**Assignment**
Give back all the data below exactly as it is shown.

**Entries provided**
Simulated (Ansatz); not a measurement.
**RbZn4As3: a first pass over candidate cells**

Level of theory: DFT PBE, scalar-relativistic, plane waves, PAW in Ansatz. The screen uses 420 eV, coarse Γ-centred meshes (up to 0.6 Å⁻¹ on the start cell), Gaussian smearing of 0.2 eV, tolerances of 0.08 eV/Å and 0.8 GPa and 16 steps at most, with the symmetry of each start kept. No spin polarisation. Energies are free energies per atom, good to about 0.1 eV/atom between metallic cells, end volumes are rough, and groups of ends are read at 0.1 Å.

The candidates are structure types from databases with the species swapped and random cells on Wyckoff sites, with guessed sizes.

**Response box**
Simulated (Ansatz); not a measurement.
**RbZn4As3: a first pass over candidate cells**

Level of theory: DFT PBE, scalar-relativistic, plane waves, PAW in Ansatz. The screen uses 420 eV, coarse Γ-centred meshes (up to 0.6 Å⁻¹ on the start cell), Gaussian smearing of 0.2 eV, tolerances of 0.08 eV/Å and 0.8 GPa and 16 steps at most, with the symmetry of each start kept. No spin polarisation. Energies are free energies per atom, good to about 0.1 eV/atom between metallic cells, end volumes are rough, and groups of ends are read at 0.1 Å.

The candidates are structure types from databases with the species swapped and random cells on Wyckoff sites, with guessed sizes.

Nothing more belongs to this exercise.